BRIEF: The reply should consist of the entire listing, word for word.

SOURCE MATERIAL:
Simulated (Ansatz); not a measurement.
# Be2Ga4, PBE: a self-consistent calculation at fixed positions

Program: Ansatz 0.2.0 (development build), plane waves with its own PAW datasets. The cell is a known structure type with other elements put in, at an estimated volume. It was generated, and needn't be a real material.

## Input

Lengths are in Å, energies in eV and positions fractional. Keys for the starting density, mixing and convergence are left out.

TASK RESPONSE:
Simulated (Ansatz); not a measurement.
# Be2Ga4, PBE: a self-consistent calculation at fixed positions

Program: Ansatz 0.2.0 (development build), plane waves with its own PAW datasets. The cell is a known structure type with other elements put in, at an estimated volume. It was generated, and needn't be a real material.

## Input

Lengths are in Å, energies in eV and positions fractional. Keys for the starting density, mixing and convergence are left out.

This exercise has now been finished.